- _Work item_
Line by line, repeat all the material exactly as it appears.

- _Supplied entries_
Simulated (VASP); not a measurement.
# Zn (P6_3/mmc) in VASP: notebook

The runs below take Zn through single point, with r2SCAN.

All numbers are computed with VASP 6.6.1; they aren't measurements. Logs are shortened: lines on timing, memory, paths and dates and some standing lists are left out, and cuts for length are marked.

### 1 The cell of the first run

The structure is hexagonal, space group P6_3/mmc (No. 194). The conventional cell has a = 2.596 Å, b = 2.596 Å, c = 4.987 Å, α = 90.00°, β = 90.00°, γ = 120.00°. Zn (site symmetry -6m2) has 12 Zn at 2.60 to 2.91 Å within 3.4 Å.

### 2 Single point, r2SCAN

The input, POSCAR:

- _Problem solution_
Simulated (VASP); not a measurement.
# Zn (P6_3/mmc) in VASP: notebook

The runs below take Zn through single point, with r2SCAN.

All numbers are computed with VASP 6.6.1; they aren't measurements. Logs are shortened: lines on timing, memory, paths and dates and some standing lists are left out, and cuts for length are marked.

### 1 The cell of the first run

The structure is hexagonal, space group P6_3/mmc (No. 194). The conventional cell has a = 2.596 Å, b = 2.596 Å, c = 4.987 Å, α = 90.00°, β = 90.00°, γ = 120.00°. Zn (site symmetry -6m2) has 12 Zn at 2.60 to 2.91 Å within 3.4 Å.

### 2 Single point, r2SCAN

The input, POSCAR:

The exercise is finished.